Record excerpts:
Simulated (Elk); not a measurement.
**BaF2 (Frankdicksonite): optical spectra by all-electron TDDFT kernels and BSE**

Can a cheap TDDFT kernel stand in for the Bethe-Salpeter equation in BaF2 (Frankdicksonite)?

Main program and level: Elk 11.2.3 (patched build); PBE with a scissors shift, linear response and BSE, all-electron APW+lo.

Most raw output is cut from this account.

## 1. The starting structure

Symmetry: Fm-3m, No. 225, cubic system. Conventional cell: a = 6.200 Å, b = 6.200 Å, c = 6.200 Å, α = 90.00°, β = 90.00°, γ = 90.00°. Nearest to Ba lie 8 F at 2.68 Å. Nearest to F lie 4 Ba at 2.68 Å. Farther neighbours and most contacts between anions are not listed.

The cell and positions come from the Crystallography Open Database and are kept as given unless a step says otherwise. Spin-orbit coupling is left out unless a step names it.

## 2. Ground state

Activity: Return each line above exactly as it appears.

Response area:
Simulated (Elk); not a measurement.
**BaF2 (Frankdicksonite): optical spectra by all-electron TDDFT kernels and BSE**

Can a cheap TDDFT kernel stand in for the Bethe-Salpeter equation in BaF2 (Frankdicksonite)?

Main program and level: Elk 11.2.3 (patched build); PBE with a scissors shift, linear response and BSE, all-electron APW+lo.

Most raw output is cut from this account.

## 1. The starting structure

Symmetry: Fm-3m, No. 225, cubic system. Conventional cell: a = 6.200 Å, b = 6.200 Å, c = 6.200 Å, α = 90.00°, β = 90.00°, γ = 90.00°. Nearest to Ba lie 8 F at 2.68 Å. Nearest to F lie 4 Ba at 2.68 Å. Farther neighbours and most contacts between anions are not listed.

The cell and positions come from the Crystallography Open Database and are kept as given unless a step says otherwise. Spin-orbit coupling is left out unless a step names it.

## 2. Ground state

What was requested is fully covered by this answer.